• RECORD EXTRACTS
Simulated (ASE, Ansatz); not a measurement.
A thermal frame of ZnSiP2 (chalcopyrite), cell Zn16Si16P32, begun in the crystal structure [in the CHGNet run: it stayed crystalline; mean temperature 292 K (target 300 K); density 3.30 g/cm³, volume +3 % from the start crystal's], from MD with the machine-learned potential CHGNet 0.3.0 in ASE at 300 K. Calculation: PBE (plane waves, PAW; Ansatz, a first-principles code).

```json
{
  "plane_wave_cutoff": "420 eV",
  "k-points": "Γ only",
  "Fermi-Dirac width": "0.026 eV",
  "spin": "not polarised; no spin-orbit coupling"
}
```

• EXERCISE
Could you write out all the records exactly, please?

• YOUR SOLUTION
Simulated (ASE, Ansatz); not a measurement.
A thermal frame of ZnSiP2 (chalcopyrite), cell Zn16Si16P32, begun in the crystal structure [in the CHGNet run: it stayed crystalline; mean temperature 292 K (target 300 K); density 3.30 g/cm³, volume +3 % from the start crystal's], from MD with the machine-learned potential CHGNet 0.3.0 in ASE at 300 K. Calculation: PBE (plane waves, PAW; Ansatz, a first-principles code).

```json
{
  "plane_wave_cutoff": "420 eV",
  "k-points": "Γ only",
  "Fermi-Dirac width": "0.026 eV",
  "spin": "not polarised; no spin-orbit coupling"
}
```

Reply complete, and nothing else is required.